RECORDED DATA:
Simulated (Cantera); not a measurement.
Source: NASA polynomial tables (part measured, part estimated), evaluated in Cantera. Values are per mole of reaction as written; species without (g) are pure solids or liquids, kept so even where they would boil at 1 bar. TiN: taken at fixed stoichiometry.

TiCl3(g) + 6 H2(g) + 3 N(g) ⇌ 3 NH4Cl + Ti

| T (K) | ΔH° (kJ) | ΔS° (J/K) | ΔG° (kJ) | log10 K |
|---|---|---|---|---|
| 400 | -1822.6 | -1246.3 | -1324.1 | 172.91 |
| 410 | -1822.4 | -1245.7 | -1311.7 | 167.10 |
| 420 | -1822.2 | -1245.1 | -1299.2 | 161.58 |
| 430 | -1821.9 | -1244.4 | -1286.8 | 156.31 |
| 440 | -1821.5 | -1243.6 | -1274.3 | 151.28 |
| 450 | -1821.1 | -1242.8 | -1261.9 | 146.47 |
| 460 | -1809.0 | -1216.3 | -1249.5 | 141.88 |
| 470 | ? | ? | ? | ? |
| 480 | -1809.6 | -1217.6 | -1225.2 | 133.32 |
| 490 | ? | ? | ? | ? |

ACTION ITEM: In the reply, include exactly the lines from the beginning of the entries above through the line holding "-1225.2 | 133.32 |", and nothing besides.

EXPECTED ANSWER:
Simulated (Cantera); not a measurement.
Source: NASA polynomial tables (part measured, part estimated), evaluated in Cantera. Values are per mole of reaction as written; species without (g) are pure solids or liquids, kept so even where they would boil at 1 bar. TiN: taken at fixed stoichiometry.

TiCl3(g) + 6 H2(g) + 3 N(g) ⇌ 3 NH4Cl + Ti

| T (K) | ΔH° (kJ) | ΔS° (J/K) | ΔG° (kJ) | log10 K |
|---|---|---|---|---|
| 400 | -1822.6 | -1246.3 | -1324.1 | 172.91 |
| 410 | -1822.4 | -1245.7 | -1311.7 | 167.10 |
| 420 | -1822.2 | -1245.1 | -1299.2 | 161.58 |
| 430 | -1821.9 | -1244.4 | -1286.8 | 156.31 |
| 440 | -1821.5 | -1243.6 | -1274.3 | 151.28 |
| 450 | -1821.1 | -1242.8 | -1261.9 | 146.47 |
| 460 | -1809.0 | -1216.3 | -1249.5 | 141.88 |
| 470 | ? | ? | ? | ? |
| 480 | -1809.6 | -1217.6 | -1225.2 | 133.32 |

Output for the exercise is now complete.